[ASSIGNED TASK] What appears from the first line of the records below through the line containing "A convergence study" must be reproduced verbatim.

[ENTRIES SHOWN]
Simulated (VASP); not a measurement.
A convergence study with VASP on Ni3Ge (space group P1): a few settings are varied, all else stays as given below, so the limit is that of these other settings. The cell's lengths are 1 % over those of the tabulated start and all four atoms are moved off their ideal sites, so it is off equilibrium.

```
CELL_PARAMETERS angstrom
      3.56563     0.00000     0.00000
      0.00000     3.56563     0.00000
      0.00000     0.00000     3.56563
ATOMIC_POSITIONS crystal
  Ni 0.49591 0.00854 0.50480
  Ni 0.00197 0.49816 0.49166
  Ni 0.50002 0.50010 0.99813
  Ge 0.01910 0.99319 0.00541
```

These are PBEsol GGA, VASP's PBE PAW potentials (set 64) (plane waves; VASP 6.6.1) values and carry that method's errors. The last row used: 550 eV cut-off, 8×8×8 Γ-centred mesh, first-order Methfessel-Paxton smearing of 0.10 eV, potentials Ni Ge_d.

[RESPONSE AREA]
Simulated (VASP); not a measurement.
A convergence study with VASP on Ni3Ge (space group P1): a few settings are varied, all else stays as given below, so the limit is that of these other settings. The cell's lengths are 1 % over those of the tabulated start and all four atoms are moved off their ideal sites, so it is off equilibrium.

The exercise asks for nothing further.